#### RAW DATA:
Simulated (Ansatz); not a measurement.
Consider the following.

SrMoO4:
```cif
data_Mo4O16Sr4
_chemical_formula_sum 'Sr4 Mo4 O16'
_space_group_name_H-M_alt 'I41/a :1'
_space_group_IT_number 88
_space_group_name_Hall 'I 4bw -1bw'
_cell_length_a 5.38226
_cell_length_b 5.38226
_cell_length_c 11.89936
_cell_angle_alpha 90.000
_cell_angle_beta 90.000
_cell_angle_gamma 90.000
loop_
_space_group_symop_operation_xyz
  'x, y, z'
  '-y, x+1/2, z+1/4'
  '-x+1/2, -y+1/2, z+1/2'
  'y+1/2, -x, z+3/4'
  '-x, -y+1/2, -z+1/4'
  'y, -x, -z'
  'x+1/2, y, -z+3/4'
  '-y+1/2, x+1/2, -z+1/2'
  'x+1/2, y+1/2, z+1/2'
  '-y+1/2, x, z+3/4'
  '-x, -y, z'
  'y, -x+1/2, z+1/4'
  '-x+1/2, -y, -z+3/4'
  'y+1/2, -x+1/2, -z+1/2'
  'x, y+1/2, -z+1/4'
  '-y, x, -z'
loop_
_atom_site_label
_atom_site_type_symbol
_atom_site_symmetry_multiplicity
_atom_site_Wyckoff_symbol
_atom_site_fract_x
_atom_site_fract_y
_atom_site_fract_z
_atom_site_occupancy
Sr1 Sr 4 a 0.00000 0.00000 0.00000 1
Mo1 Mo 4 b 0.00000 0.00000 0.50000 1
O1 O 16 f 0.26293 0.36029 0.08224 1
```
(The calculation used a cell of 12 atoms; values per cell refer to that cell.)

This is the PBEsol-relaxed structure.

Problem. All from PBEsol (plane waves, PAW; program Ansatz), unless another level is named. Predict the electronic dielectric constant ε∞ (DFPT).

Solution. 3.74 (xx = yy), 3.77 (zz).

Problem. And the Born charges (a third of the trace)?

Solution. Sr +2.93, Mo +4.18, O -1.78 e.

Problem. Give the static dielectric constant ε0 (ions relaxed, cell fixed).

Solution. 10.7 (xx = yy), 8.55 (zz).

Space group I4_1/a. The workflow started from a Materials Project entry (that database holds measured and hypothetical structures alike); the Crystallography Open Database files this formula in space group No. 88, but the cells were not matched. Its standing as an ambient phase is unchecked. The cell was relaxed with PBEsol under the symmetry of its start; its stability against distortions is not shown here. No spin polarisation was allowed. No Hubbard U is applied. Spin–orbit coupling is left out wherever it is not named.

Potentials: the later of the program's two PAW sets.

#### ACTIVITY:
From the start of the data to the line that holds "Solution. 10.7 (xx = yy), 8.55 (zz).", retype each line exactly, with both ends included.

#### ANSWER AREA:
Simulated (Ansatz); not a measurement.
Consider the following.

SrMoO4:
```cif
data_Mo4O16Sr4
_chemical_formula_sum 'Sr4 Mo4 O16'
_space_group_name_H-M_alt 'I41/a :1'
_space_group_IT_number 88
_space_group_name_Hall 'I 4bw -1bw'
_cell_length_a 5.38226
_cell_length_b 5.38226
_cell_length_c 11.89936
_cell_angle_alpha 90.000
_cell_angle_beta 90.000
_cell_angle_gamma 90.000
loop_
_space_group_symop_operation_xyz
  'x, y, z'
  '-y, x+1/2, z+1/4'
  '-x+1/2, -y+1/2, z+1/2'
  'y+1/2, -x, z+3/4'
  '-x, -y+1/2, -z+1/4'
  'y, -x, -z'
  'x+1/2, y, -z+3/4'
  '-y+1/2, x+1/2, -z+1/2'
  'x+1/2, y+1/2, z+1/2'
  '-y+1/2, x, z+3/4'
  '-x, -y, z'
  'y, -x+1/2, z+1/4'
  '-x+1/2, -y, -z+3/4'
  'y+1/2, -x+1/2, -z+1/2'
  'x, y+1/2, -z+1/4'
  '-y, x, -z'
loop_
_atom_site_label
_atom_site_type_symbol
_atom_site_symmetry_multiplicity
_atom_site_Wyckoff_symbol
_atom_site_fract_x
_atom_site_fract_y
_atom_site_fract_z
_atom_site_occupancy
Sr1 Sr 4 a 0.00000 0.00000 0.00000 1
Mo1 Mo 4 b 0.00000 0.00000 0.50000 1
O1 O 16 f 0.26293 0.36029 0.08224 1
```
(The calculation used a cell of 12 atoms; values per cell refer to that cell.)

This is the PBEsol-relaxed structure.

Problem. All from PBEsol (plane waves, PAW; program Ansatz), unless another level is named. Predict the electronic dielectric constant ε∞ (DFPT).

Solution. 3.74 (xx = yy), 3.77 (zz).

Problem. And the Born charges (a third of the trace)?

Solution. Sr +2.93, Mo +4.18, O -1.78 e.

Problem. Give the static dielectric constant ε0 (ions relaxed, cell fixed).

Solution. 10.7 (xx = yy), 8.55 (zz).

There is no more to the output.